■ **Assigned task**: A complete, exact retyping of the data below is required.

☆ ☆ ☆

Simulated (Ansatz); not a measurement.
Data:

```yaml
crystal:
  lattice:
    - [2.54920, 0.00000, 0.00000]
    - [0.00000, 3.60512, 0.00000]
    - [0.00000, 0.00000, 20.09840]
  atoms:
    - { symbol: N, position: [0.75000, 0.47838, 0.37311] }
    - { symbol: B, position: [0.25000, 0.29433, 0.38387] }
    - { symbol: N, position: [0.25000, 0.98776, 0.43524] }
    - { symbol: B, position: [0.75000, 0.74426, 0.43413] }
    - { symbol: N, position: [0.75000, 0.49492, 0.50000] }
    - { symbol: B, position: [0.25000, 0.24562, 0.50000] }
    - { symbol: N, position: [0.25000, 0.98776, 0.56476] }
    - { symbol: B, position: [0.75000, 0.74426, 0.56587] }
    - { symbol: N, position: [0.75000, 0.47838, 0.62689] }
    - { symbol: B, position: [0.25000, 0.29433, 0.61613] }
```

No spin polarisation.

☆ ☆ ☆

■ **Worked solution**:
Simulated (Ansatz); not a measurement.
Data:

```yaml
crystal:
  lattice:
    - [2.54920, 0.00000, 0.00000]
    - [0.00000, 3.60512, 0.00000]
    - [0.00000, 0.00000, 20.09840]
  atoms:
    - { symbol: N, position: [0.75000, 0.47838, 0.37311] }
    - { symbol: B, position: [0.25000, 0.29433, 0.38387] }
    - { symbol: N, position: [0.25000, 0.98776, 0.43524] }
    - { symbol: B, position: [0.75000, 0.74426, 0.43413] }
    - { symbol: N, position: [0.75000, 0.49492, 0.50000] }
    - { symbol: B, position: [0.25000, 0.24562, 0.50000] }
    - { symbol: N, position: [0.25000, 0.98776, 0.56476] }
    - { symbol: B, position: [0.75000, 0.74426, 0.56587] }
    - { symbol: N, position: [0.75000, 0.47838, 0.62689] }
    - { symbol: B, position: [0.25000, 0.29433, 0.61613] }
```

No spin polarisation.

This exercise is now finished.